_AVAILABLE DATA_:

*** Begin section ***

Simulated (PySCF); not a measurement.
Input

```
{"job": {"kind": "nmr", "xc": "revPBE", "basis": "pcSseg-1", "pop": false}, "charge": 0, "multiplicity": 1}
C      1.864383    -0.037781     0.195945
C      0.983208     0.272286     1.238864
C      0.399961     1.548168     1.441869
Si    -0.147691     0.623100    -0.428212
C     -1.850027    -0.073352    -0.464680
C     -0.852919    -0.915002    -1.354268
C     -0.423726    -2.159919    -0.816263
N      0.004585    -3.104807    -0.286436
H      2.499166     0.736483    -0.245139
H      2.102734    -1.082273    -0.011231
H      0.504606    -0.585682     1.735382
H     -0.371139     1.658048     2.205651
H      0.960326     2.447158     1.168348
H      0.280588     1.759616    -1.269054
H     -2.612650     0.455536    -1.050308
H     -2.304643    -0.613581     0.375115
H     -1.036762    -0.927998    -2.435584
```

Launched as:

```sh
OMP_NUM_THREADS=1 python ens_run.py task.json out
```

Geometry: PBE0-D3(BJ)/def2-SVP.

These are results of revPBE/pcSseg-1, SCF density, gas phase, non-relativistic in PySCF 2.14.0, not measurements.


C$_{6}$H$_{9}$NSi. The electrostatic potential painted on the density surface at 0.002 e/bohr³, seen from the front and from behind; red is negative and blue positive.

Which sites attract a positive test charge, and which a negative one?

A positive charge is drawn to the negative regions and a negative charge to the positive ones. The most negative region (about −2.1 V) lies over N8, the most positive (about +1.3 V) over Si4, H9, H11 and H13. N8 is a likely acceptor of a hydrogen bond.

*** End section ***

_ACTIVITY_: Each line from the start of the listing above through the line containing "Geometry: PBE0-D3(BJ)/def2-SVP." must be reproduced exactly. Leave out the rest.

_EXERCISE RESPONSE_:
Simulated (PySCF); not a measurement.
Input

```
{"job": {"kind": "nmr", "xc": "revPBE", "basis": "pcSseg-1", "pop": false}, "charge": 0, "multiplicity": 1}
C      1.864383    -0.037781     0.195945
C      0.983208     0.272286     1.238864
C      0.399961     1.548168     1.441869
Si    -0.147691     0.623100    -0.428212
C     -1.850027    -0.073352    -0.464680
C     -0.852919    -0.915002    -1.354268
C     -0.423726    -2.159919    -0.816263
N      0.004585    -3.104807    -0.286436
H      2.499166     0.736483    -0.245139
H      2.102734    -1.082273    -0.011231
H      0.504606    -0.585682     1.735382
H     -0.371139     1.658048     2.205651
H      0.960326     2.447158     1.168348
H      0.280588     1.759616    -1.269054
H     -2.612650     0.455536    -1.050308
H     -2.304643    -0.613581     0.375115
H     -1.036762    -0.927998    -2.435584
```

Launched as:

```sh
OMP_NUM_THREADS=1 python ens_run.py task.json out
```

Geometry: PBE0-D3(BJ)/def2-SVP.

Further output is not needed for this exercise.